▸ **ASSIGNMENT**
Each entry is to be transcribed exactly, with nothing added or dropped.

========================================================================

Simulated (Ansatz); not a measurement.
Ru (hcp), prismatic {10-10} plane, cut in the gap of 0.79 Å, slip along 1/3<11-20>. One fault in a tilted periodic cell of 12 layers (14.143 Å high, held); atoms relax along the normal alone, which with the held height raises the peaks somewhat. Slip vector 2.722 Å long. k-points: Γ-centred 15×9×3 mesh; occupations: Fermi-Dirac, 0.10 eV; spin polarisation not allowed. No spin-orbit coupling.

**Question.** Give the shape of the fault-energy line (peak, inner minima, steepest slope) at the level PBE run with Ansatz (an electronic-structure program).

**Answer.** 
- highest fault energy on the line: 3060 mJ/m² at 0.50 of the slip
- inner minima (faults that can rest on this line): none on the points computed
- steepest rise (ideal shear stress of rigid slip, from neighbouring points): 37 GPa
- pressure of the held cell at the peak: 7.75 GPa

========================================================================

▸ **PROBLEM SOLUTION**
Simulated (Ansatz); not a measurement.
Ru (hcp), prismatic {10-10} plane, cut in the gap of 0.79 Å, slip along 1/3<11-20>. One fault in a tilted periodic cell of 12 layers (14.143 Å high, held); atoms relax along the normal alone, which with the held height raises the peaks somewhat. Slip vector 2.722 Å long. k-points: Γ-centred 15×9×3 mesh; occupations: Fermi-Dirac, 0.10 eV; spin polarisation not allowed. No spin-orbit coupling.

**Question.** Give the shape of the fault-energy line (peak, inner minima, steepest slope) at the level PBE run with Ansatz (an electronic-structure program).

**Answer.** 
- highest fault energy on the line: 3060 mJ/m² at 0.50 of the slip
- inner minima (faults that can rest on this line): none on the points computed
- steepest rise (ideal shear stress of rigid slip, from neighbouring points): 37 GPa
- pressure of the held cell at the peak: 7.75 GPa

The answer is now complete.